★ ★ ★

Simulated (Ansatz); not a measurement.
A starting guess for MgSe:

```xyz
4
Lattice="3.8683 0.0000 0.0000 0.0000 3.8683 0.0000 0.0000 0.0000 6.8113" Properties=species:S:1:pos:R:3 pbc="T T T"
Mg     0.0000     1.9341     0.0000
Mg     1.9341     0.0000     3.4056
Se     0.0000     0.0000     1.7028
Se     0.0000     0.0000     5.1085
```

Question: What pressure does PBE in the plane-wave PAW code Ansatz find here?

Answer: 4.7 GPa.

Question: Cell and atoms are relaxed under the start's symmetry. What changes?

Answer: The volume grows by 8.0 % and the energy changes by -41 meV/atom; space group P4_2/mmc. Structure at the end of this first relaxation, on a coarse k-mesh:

★ ★ ★

◆ Work order: A word-for-word restatement of the data above is required.

◆ Written answer:
Simulated (Ansatz); not a measurement.
A starting guess for MgSe:

```xyz
4
Lattice="3.8683 0.0000 0.0000 0.0000 3.8683 0.0000 0.0000 0.0000 6.8113" Properties=species:S:1:pos:R:3 pbc="T T T"
Mg     0.0000     1.9341     0.0000
Mg     1.9341     0.0000     3.4056
Se     0.0000     0.0000     1.7028
Se     0.0000     0.0000     5.1085
```

Question: What pressure does PBE in the plane-wave PAW code Ansatz find here?

Answer: 4.7 GPa.

Question: Cell and atoms are relaxed under the start's symmetry. What changes?

Answer: The volume grows by 8.0 % and the energy changes by -41 meV/atom; space group P4_2/mmc. Structure at the end of this first relaxation, on a coarse k-mesh:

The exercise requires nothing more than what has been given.